§ STORED DATA:
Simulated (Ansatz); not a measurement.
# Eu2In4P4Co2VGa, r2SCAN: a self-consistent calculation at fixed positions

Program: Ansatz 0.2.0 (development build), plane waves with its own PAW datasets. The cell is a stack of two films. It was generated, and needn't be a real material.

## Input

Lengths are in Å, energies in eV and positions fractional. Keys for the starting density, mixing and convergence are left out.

§ EXERCISE: Word for word, copy out the records.

§ TASK SOLUTION:
Simulated (Ansatz); not a measurement.
# Eu2In4P4Co2VGa, r2SCAN: a self-consistent calculation at fixed positions

Program: Ansatz 0.2.0 (development build), plane waves with its own PAW datasets. The cell is a stack of two films. It was generated, and needn't be a real material.

## Input

Lengths are in Å, energies in eV and positions fractional. Keys for the starting density, mixing and convergence are left out.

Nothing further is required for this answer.